Work task ▸ Exact copies of all entries are expected.

Dataset entries ▸
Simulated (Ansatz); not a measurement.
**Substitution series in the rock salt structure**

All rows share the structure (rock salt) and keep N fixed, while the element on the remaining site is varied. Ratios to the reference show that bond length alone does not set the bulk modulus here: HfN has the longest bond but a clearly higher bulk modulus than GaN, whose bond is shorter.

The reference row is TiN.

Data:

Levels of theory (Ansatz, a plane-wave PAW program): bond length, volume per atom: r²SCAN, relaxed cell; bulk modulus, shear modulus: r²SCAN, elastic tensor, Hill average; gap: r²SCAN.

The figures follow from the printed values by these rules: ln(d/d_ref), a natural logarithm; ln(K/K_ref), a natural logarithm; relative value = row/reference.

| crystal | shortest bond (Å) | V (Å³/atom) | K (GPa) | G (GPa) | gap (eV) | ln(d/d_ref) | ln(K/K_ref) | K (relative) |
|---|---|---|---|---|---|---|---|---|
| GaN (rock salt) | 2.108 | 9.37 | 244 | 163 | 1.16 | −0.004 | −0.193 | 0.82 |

Written answer ▸
Simulated (Ansatz); not a measurement.
**Substitution series in the rock salt structure**

All rows share the structure (rock salt) and keep N fixed, while the element on the remaining site is varied. Ratios to the reference show that bond length alone does not set the bulk modulus here: HfN has the longest bond but a clearly higher bulk modulus than GaN, whose bond is shorter.

The reference row is TiN.

Data:

Levels of theory (Ansatz, a plane-wave PAW program): bond length, volume per atom: r²SCAN, relaxed cell; bulk modulus, shear modulus: r²SCAN, elastic tensor, Hill average; gap: r²SCAN.

The figures follow from the printed values by these rules: ln(d/d_ref), a natural logarithm; ln(K/K_ref), a natural logarithm; relative value = row/reference.

| crystal | shortest bond (Å) | V (Å³/atom) | K (GPa) | G (GPa) | gap (eV) | ln(d/d_ref) | ln(K/K_ref) | K (relative) |
|---|---|---|---|---|---|---|---|---|
| GaN (rock salt) | 2.108 | 9.37 | 244 | 163 | 1.16 | −0.004 | −0.193 | 0.82 |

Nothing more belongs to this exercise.